**Work instruction**
Of the records that follow, copy only the lines from the line containing "release 64 (Cd, F)" to the line containing "Caveats: the PAW", both included, exactly as written.

**Data for analysis**
※

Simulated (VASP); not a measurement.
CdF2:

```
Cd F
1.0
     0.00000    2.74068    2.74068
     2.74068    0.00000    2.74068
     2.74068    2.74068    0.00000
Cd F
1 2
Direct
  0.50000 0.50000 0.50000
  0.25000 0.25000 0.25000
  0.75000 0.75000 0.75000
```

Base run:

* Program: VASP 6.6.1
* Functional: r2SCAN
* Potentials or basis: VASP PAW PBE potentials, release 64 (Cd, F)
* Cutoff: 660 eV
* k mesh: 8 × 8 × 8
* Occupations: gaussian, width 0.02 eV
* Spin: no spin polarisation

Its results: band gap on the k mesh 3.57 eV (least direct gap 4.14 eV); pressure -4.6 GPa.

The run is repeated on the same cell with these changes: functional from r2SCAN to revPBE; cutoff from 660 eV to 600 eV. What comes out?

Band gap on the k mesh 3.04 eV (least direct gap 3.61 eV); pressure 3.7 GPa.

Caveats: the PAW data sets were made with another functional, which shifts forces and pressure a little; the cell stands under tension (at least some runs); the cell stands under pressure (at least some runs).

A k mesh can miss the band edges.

※

**Written reply**
* Potentials or basis: VASP PAW PBE potentials, release 64 (Cd, F)
* Cutoff: 660 eV
* k mesh: 8 × 8 × 8
* Occupations: gaussian, width 0.02 eV
* Spin: no spin polarisation

Its results: band gap on the k mesh 3.57 eV (least direct gap 4.14 eV); pressure -4.6 GPa.

The run is repeated on the same cell with these changes: functional from r2SCAN to revPBE; cutoff from 660 eV to 600 eV. What comes out?

Band gap on the k mesh 3.04 eV (least direct gap 3.61 eV); pressure 3.7 GPa.

Caveats: the PAW data sets were made with another functional, which shifts forces and pressure a little; the cell stands under tension (at least some runs); the cell stands under pressure (at least some runs).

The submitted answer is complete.